Excerpted data START

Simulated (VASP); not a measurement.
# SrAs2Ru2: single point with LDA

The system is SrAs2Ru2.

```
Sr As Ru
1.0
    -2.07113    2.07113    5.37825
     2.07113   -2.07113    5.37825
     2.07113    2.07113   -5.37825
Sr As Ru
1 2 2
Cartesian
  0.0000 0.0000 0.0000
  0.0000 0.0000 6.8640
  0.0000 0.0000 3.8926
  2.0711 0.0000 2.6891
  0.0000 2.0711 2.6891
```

Excerpted data END

Action item:
Every line of the listing is to be transcribed exactly.

Expected answer:
Simulated (VASP); not a measurement.
# SrAs2Ru2: single point with LDA

The system is SrAs2Ru2.

```
Sr As Ru
1.0
    -2.07113    2.07113    5.37825
     2.07113   -2.07113    5.37825
     2.07113    2.07113   -5.37825
Sr As Ru
1 2 2
Cartesian
  0.0000 0.0000 0.0000
  0.0000 0.0000 6.8640
  0.0000 0.0000 3.8926
  2.0711 0.0000 2.6891
  0.0000 2.0711 2.6891
```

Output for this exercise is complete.